Output each entry verbatim.

________

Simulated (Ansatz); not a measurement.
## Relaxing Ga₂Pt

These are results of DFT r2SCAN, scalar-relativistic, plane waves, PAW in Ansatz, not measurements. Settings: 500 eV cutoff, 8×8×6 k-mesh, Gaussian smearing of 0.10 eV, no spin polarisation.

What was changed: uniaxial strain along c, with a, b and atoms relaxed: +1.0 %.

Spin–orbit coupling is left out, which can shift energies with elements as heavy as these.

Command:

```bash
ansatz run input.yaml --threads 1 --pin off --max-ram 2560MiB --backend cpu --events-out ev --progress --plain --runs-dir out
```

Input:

________

• _Exercise solution_
Simulated (Ansatz); not a measurement.
## Relaxing Ga₂Pt

These are results of DFT r2SCAN, scalar-relativistic, plane waves, PAW in Ansatz, not measurements. Settings: 500 eV cutoff, 8×8×6 k-mesh, Gaussian smearing of 0.10 eV, no spin polarisation.

What was changed: uniaxial strain along c, with a, b and atoms relaxed: +1.0 %.

Spin–orbit coupling is left out, which can shift energies with elements as heavy as these.

Command:

```bash
ansatz run input.yaml --threads 1 --pin off --max-ram 2560MiB --backend cpu --events-out ev --progress --plain --runs-dir out
```

Input:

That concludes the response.